____________

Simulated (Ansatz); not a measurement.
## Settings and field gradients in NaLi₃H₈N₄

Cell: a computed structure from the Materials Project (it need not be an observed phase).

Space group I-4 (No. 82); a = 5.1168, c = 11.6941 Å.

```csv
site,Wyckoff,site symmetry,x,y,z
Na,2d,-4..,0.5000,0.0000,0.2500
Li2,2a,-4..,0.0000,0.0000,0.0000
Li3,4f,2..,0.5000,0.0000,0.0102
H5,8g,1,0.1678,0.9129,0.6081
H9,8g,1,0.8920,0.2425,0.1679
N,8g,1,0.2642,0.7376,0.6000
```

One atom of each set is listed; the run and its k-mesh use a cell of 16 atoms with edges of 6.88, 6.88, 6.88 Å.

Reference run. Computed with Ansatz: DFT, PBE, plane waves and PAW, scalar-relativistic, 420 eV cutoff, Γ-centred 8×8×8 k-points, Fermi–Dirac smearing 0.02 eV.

____________

■ ACTION ITEM ■
Please give back, exactly as it stands above, the stretch from the line with "Space group I-4" through the line with "One atom of", and no line outside it.

■ ANSWER AREA ■
Space group I-4 (No. 82); a = 5.1168, c = 11.6941 Å.

```csv
site,Wyckoff,site symmetry,x,y,z
Na,2d,-4..,0.5000,0.0000,0.2500
Li2,2a,-4..,0.0000,0.0000,0.0000
Li3,4f,2..,0.5000,0.0000,0.0102
H5,8g,1,0.1678,0.9129,0.6081
H9,8g,1,0.8920,0.2425,0.1679
N,8g,1,0.2642,0.7376,0.6000
```

One atom of each set is listed; the run and its k-mesh use a cell of 16 atoms with edges of 6.88, 6.88, 6.88 Å.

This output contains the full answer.